Please give the listing underneath again, exactly as shown.

*** Begin section ***
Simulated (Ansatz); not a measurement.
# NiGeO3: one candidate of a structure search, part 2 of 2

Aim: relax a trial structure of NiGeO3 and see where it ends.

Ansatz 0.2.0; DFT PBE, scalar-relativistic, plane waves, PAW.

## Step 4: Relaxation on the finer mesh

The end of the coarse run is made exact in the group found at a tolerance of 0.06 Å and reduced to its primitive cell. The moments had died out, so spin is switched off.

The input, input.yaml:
*** End section ***

▶ _TASK OUTPUT_
Simulated (Ansatz); not a measurement.
# NiGeO3: one candidate of a structure search, part 2 of 2

Aim: relax a trial structure of NiGeO3 and see where it ends.

Ansatz 0.2.0; DFT PBE, scalar-relativistic, plane waves, PAW.

## Step 4: Relaxation on the finer mesh

The end of the coarse run is made exact in the group found at a tolerance of 0.06 Å and reduced to its primitive cell. The moments had died out, so spin is switched off.

The input, input.yaml:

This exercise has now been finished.